(Work task):
Give again the lines of the data from its first line through the line with "Output of the". Change nothing.

──────── Given records

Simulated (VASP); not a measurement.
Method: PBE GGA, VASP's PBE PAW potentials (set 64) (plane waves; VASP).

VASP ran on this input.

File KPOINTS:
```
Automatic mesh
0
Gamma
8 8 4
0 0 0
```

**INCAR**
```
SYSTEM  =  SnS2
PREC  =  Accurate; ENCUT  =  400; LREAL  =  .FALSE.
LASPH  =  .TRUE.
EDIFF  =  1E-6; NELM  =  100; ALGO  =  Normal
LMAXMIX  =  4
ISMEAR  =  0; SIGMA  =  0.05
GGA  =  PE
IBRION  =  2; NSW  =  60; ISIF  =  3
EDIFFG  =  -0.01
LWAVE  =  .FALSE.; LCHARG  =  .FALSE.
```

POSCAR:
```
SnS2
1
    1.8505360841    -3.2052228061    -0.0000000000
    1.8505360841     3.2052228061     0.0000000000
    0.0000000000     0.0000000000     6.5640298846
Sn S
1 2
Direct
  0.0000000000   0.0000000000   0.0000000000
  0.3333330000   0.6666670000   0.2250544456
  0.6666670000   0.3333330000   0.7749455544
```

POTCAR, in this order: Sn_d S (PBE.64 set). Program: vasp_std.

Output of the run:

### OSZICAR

────────────────

(Answer section):
Simulated (VASP); not a measurement.
Method: PBE GGA, VASP's PBE PAW potentials (set 64) (plane waves; VASP).

VASP ran on this input.

File KPOINTS:
```
Automatic mesh
0
Gamma
8 8 4
0 0 0
```

**INCAR**
```
SYSTEM  =  SnS2
PREC  =  Accurate; ENCUT  =  400; LREAL  =  .FALSE.
LASPH  =  .TRUE.
EDIFF  =  1E-6; NELM  =  100; ALGO  =  Normal
LMAXMIX  =  4
ISMEAR  =  0; SIGMA  =  0.05
GGA  =  PE
IBRION  =  2; NSW  =  60; ISIF  =  3
EDIFFG  =  -0.01
LWAVE  =  .FALSE.; LCHARG  =  .FALSE.
```

POSCAR:
```
SnS2
1
    1.8505360841    -3.2052228061    -0.0000000000
    1.8505360841     3.2052228061     0.0000000000
    0.0000000000     0.0000000000     6.5640298846
Sn S
1 2
Direct
  0.0000000000   0.0000000000   0.0000000000
  0.3333330000   0.6666670000   0.2250544456
  0.6666670000   0.3333330000   0.7749455544
```

POTCAR, in this order: Sn_d S (PBE.64 set). Program: vasp_std.

Output of the run:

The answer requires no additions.